◆ **Assignment**:
Please write out word for word the opening lines of the material, including the line with "less VASP |" as the last.

-----

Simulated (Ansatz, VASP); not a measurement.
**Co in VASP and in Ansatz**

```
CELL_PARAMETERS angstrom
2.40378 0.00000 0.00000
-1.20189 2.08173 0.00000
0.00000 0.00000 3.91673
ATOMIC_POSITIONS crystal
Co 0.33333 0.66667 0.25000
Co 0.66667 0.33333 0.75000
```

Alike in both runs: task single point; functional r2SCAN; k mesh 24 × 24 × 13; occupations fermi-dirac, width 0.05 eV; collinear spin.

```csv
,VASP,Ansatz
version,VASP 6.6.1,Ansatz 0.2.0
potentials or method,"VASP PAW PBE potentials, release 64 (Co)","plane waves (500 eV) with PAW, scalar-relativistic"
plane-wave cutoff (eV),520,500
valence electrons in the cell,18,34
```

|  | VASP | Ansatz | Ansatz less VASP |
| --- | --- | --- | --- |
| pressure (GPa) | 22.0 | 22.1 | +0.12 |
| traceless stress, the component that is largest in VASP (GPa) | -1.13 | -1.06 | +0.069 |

-----

◆ **Task answer**:
Simulated (Ansatz, VASP); not a measurement.
**Co in VASP and in Ansatz**

```
CELL_PARAMETERS angstrom
2.40378 0.00000 0.00000
-1.20189 2.08173 0.00000
0.00000 0.00000 3.91673
ATOMIC_POSITIONS crystal
Co 0.33333 0.66667 0.25000
Co 0.66667 0.33333 0.75000
```

Alike in both runs: task single point; functional r2SCAN; k mesh 24 × 24 × 13; occupations fermi-dirac, width 0.05 eV; collinear spin.

```csv
,VASP,Ansatz
version,VASP 6.6.1,Ansatz 0.2.0
potentials or method,"VASP PAW PBE potentials, release 64 (Co)","plane waves (500 eV) with PAW, scalar-relativistic"
plane-wave cutoff (eV),520,500
valence electrons in the cell,18,34
```

|  | VASP | Ansatz | Ansatz less VASP |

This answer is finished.